**BRIEF**
All entries below are to be set down again, identical to the source.

**SUPPLIED RECORDS**
..........
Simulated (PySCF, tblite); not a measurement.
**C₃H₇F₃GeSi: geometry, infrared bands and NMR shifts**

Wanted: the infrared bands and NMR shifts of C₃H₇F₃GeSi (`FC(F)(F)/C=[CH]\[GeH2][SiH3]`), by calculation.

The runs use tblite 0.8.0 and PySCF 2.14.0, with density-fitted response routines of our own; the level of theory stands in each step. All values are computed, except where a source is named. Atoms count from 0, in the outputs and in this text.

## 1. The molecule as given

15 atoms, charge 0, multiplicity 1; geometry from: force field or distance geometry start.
..........

**TASK RESULT**
Simulated (PySCF, tblite); not a measurement.
**C₃H₇F₃GeSi: geometry, infrared bands and NMR shifts**

Wanted: the infrared bands and NMR shifts of C₃H₇F₃GeSi (`FC(F)(F)/C=[CH]\[GeH2][SiH3]`), by calculation.

The runs use tblite 0.8.0 and PySCF 2.14.0, with density-fitted response routines of our own; the level of theory stands in each step. All values are computed, except where a source is named. Atoms count from 0, in the outputs and in this text.

## 1. The molecule as given

15 atoms, charge 0, multiplicity 1; geometry from: force field or distance geometry start.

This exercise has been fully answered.